### [Work item]
Reproduce only the stretch of entries below that begins at the first line and ends at the line holding "Read the plot.".

::::::
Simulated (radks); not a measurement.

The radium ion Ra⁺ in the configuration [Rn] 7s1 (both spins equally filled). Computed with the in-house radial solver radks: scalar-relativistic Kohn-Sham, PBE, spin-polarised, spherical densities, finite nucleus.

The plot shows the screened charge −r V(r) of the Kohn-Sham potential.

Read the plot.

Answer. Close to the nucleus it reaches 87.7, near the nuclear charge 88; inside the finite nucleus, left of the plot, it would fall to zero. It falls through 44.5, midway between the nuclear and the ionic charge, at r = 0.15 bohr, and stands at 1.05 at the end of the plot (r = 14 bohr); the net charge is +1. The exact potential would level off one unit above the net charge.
::::::

### [Exercise result]
Simulated (radks); not a measurement.

The radium ion Ra⁺ in the configuration [Rn] 7s1 (both spins equally filled). Computed with the in-house radial solver radks: scalar-relativistic Kohn-Sham, PBE, spin-polarised, spherical densities, finite nucleus.

The plot shows the screened charge −r V(r) of the Kohn-Sham potential.

Read the plot.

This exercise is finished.